◆ Action item ◆
I would like you to restate each record word for word.

◆ Dataset extract ◆
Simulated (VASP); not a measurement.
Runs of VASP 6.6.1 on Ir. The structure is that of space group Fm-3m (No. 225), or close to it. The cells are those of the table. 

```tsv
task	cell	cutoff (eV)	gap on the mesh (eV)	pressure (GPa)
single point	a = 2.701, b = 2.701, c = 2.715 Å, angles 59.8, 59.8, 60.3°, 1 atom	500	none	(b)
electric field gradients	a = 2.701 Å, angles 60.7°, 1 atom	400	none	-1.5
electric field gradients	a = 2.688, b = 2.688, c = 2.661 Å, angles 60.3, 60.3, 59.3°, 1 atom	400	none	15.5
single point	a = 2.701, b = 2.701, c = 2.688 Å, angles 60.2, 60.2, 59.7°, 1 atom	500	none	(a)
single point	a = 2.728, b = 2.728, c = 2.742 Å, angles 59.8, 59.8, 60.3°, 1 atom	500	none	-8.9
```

◆ Problem solution ◆
Simulated (VASP); not a measurement.
Runs of VASP 6.6.1 on Ir. The structure is that of space group Fm-3m (No. 225), or close to it. The cells are those of the table. 

```tsv
task	cell	cutoff (eV)	gap on the mesh (eV)	pressure (GPa)
single point	a = 2.701, b = 2.701, c = 2.715 Å, angles 59.8, 59.8, 60.3°, 1 atom	500	none	(b)
electric field gradients	a = 2.701 Å, angles 60.7°, 1 atom	400	none	-1.5
electric field gradients	a = 2.688, b = 2.688, c = 2.661 Å, angles 60.3, 60.3, 59.3°, 1 atom	400	none	15.5
single point	a = 2.701, b = 2.701, c = 2.688 Å, angles 60.2, 60.2, 59.7°, 1 atom	500	none	(a)
single point	a = 2.728, b = 2.728, c = 2.742 Å, angles 59.8, 59.8, 60.3°, 1 atom	500	none	-8.9
```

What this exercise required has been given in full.